- Work request -
Reproduce the lines of the listing exactly, beginning at the top, until the line with "## 1. Starting point" has been reproduced too.

── Raw data ──
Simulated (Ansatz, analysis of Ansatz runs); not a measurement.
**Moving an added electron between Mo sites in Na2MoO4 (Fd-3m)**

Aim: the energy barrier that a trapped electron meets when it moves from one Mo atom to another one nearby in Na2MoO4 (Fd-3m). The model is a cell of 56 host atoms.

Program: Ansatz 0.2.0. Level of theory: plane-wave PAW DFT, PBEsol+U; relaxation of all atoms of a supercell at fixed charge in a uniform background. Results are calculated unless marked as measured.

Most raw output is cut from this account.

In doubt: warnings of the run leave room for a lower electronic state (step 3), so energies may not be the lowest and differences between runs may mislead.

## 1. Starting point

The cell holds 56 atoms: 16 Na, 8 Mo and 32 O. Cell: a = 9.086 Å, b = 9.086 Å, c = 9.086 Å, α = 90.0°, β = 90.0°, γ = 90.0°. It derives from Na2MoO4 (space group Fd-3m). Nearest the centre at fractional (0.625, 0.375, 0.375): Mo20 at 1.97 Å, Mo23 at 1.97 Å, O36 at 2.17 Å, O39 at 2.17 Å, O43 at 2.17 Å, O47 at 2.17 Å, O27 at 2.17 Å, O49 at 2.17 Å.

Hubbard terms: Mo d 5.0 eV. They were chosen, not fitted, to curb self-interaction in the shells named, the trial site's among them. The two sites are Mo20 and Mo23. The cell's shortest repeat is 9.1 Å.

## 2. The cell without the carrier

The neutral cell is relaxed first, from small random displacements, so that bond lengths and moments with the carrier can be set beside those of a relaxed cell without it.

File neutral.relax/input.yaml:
───

- Solution -
Simulated (Ansatz, analysis of Ansatz runs); not a measurement.
**Moving an added electron between Mo sites in Na2MoO4 (Fd-3m)**

Aim: the energy barrier that a trapped electron meets when it moves from one Mo atom to another one nearby in Na2MoO4 (Fd-3m). The model is a cell of 56 host atoms.

Program: Ansatz 0.2.0. Level of theory: plane-wave PAW DFT, PBEsol+U; relaxation of all atoms of a supercell at fixed charge in a uniform background. Results are calculated unless marked as measured.

Most raw output is cut from this account.

In doubt: warnings of the run leave room for a lower electronic state (step 3), so energies may not be the lowest and differences between runs may mislead.

## 1. Starting point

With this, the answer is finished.